** Opening DATA RECORDS block **

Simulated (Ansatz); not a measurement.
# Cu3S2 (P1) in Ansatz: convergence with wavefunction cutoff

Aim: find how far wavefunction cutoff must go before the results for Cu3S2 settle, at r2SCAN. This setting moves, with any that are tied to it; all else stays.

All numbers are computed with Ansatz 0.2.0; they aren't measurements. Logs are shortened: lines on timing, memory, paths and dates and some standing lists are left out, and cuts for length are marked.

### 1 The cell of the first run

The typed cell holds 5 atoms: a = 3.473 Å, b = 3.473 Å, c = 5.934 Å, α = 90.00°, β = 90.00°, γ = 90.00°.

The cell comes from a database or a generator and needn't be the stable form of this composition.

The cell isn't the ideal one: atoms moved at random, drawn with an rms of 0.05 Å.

** Closing DATA RECORDS block **

• _WORK INSTRUCTION_
Return each line of the records above exactly as it reads.

• _ANSWER SECTION_
Simulated (Ansatz); not a measurement.
# Cu3S2 (P1) in Ansatz: convergence with wavefunction cutoff

Aim: find how far wavefunction cutoff must go before the results for Cu3S2 settle, at r2SCAN. This setting moves, with any that are tied to it; all else stays.

All numbers are computed with Ansatz 0.2.0; they aren't measurements. Logs are shortened: lines on timing, memory, paths and dates and some standing lists are left out, and cuts for length are marked.

### 1 The cell of the first run

The typed cell holds 5 atoms: a = 3.473 Å, b = 3.473 Å, c = 5.934 Å, α = 90.00°, β = 90.00°, γ = 90.00°.

The cell comes from a database or a generator and needn't be the stable form of this composition.

The cell isn't the ideal one: atoms moved at random, drawn with an rms of 0.05 Å.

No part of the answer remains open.